━━ GIVEN DATA ━━
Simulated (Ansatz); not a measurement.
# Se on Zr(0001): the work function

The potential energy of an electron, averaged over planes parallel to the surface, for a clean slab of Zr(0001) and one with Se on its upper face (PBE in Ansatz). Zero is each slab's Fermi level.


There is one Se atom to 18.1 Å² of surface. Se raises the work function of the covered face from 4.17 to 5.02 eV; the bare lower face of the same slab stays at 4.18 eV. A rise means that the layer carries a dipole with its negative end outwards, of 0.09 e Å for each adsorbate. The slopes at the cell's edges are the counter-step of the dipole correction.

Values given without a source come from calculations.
━━━

**WORK REQUEST**: The complete data above is to be written out again as it stands.

**EXERCISE SOLUTION**:
Simulated (Ansatz); not a measurement.
# Se on Zr(0001): the work function

The potential energy of an electron, averaged over planes parallel to the surface, for a clean slab of Zr(0001) and one with Se on its upper face (PBE in Ansatz). Zero is each slab's Fermi level.


There is one Se atom to 18.1 Å² of surface. Se raises the work function of the covered face from 4.17 to 5.02 eV; the bare lower face of the same slab stays at 4.18 eV. A rise means that the layer carries a dipole with its negative end outwards, of 0.09 e Å for each adsorbate. The slopes at the cell's edges are the counter-step of the dipole correction.

Values given without a source come from calculations.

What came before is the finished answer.